--- Brief ---
Will you quote precisely the lines that run from the top of the material below to the line containing "# Sb2Y2Rh2, HSE06: a", both ends included?

--- Entries provided ---
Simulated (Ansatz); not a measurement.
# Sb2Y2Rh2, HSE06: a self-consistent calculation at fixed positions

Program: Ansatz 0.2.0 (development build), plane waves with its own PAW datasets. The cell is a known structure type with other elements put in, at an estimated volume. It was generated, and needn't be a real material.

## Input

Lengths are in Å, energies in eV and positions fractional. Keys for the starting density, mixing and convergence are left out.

--- Expected answer ---
Simulated (Ansatz); not a measurement.
# Sb2Y2Rh2, HSE06: a self-consistent calculation at fixed positions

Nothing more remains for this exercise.